Data section.
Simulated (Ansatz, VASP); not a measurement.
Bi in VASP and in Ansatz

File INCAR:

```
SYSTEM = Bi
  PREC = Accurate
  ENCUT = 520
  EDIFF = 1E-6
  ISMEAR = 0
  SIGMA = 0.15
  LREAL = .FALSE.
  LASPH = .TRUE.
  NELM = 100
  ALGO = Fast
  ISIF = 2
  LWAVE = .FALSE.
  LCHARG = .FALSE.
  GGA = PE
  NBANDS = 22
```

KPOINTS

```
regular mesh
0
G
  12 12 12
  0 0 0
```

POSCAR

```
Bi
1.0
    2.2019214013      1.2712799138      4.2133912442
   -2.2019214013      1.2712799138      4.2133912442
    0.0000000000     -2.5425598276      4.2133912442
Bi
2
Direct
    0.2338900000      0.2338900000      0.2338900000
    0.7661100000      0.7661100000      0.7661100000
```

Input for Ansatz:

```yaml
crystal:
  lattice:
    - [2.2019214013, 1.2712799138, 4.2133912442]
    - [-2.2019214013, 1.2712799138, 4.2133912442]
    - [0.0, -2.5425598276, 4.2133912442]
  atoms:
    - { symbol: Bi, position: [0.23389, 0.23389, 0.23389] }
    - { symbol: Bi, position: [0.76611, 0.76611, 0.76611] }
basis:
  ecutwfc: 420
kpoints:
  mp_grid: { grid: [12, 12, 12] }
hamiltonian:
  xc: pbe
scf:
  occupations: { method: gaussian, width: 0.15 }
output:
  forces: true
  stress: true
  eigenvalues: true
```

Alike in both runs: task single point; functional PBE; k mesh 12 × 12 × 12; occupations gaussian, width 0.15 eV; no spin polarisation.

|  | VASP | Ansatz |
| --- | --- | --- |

Work request. Print, please, the lines above from the very first through the one that holds "VASP | Ansatz |", both included, word for word and with nothing else.

Task response.
Simulated (Ansatz, VASP); not a measurement.
Bi in VASP and in Ansatz

File INCAR:

```
SYSTEM = Bi
  PREC = Accurate
  ENCUT = 520
  EDIFF = 1E-6
  ISMEAR = 0
  SIGMA = 0.15
  LREAL = .FALSE.
  LASPH = .TRUE.
  NELM = 100
  ALGO = Fast
  ISIF = 2
  LWAVE = .FALSE.
  LCHARG = .FALSE.
  GGA = PE
  NBANDS = 22
```

KPOINTS

```
regular mesh
0
G
  12 12 12
  0 0 0
```

POSCAR

```
Bi
1.0
    2.2019214013      1.2712799138      4.2133912442
   -2.2019214013      1.2712799138      4.2133912442
    0.0000000000     -2.5425598276      4.2133912442
Bi
2
Direct
    0.2338900000      0.2338900000      0.2338900000
    0.7661100000      0.7661100000      0.7661100000
```

Input for Ansatz:

```yaml
crystal:
  lattice:
    - [2.2019214013, 1.2712799138, 4.2133912442]
    - [-2.2019214013, 1.2712799138, 4.2133912442]
    - [0.0, -2.5425598276, 4.2133912442]
  atoms:
    - { symbol: Bi, position: [0.23389, 0.23389, 0.23389] }
    - { symbol: Bi, position: [0.76611, 0.76611, 0.76611] }
basis:
  ecutwfc: 420
kpoints:
  mp_grid: { grid: [12, 12, 12] }
hamiltonian:
  xc: pbe
scf:
  occupations: { method: gaussian, width: 0.15 }
output:
  forces: true
  stress: true
  eigenvalues: true
```

Alike in both runs: task single point; functional PBE; k mesh 12 × 12 × 12; occupations gaussian, width 0.15 eV; no spin polarisation.

|  | VASP | Ansatz |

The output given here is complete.